### Assigned task
In the records below, find the line holding "5.37 eV (PBE0/def2-TZVP, PySCF) [1]." and the line holding "[1] gas phase, geometry PBE-D3(BJ)/def2-SVP.". Set down both, with every line between them, exactly.

### Material supplied
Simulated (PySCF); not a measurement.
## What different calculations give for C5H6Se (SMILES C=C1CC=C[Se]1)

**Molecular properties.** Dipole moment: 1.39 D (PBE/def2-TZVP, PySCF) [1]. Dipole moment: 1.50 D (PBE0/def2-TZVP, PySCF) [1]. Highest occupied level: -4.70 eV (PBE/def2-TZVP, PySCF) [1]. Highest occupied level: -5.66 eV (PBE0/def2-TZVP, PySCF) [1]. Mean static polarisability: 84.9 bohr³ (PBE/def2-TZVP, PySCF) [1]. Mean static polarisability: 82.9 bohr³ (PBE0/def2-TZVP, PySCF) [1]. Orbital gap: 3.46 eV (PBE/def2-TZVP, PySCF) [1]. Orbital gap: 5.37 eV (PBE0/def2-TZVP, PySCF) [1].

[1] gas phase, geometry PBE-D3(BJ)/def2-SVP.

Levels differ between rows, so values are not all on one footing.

### Task output
**Molecular properties.** Dipole moment: 1.39 D (PBE/def2-TZVP, PySCF) [1]. Dipole moment: 1.50 D (PBE0/def2-TZVP, PySCF) [1]. Highest occupied level: -4.70 eV (PBE/def2-TZVP, PySCF) [1]. Highest occupied level: -5.66 eV (PBE0/def2-TZVP, PySCF) [1]. Mean static polarisability: 84.9 bohr³ (PBE/def2-TZVP, PySCF) [1]. Mean static polarisability: 82.9 bohr³ (PBE0/def2-TZVP, PySCF) [1]. Orbital gap: 3.46 eV (PBE/def2-TZVP, PySCF) [1]. Orbital gap: 5.37 eV (PBE0/def2-TZVP, PySCF) [1].

[1] gas phase, geometry PBE-D3(BJ)/def2-SVP.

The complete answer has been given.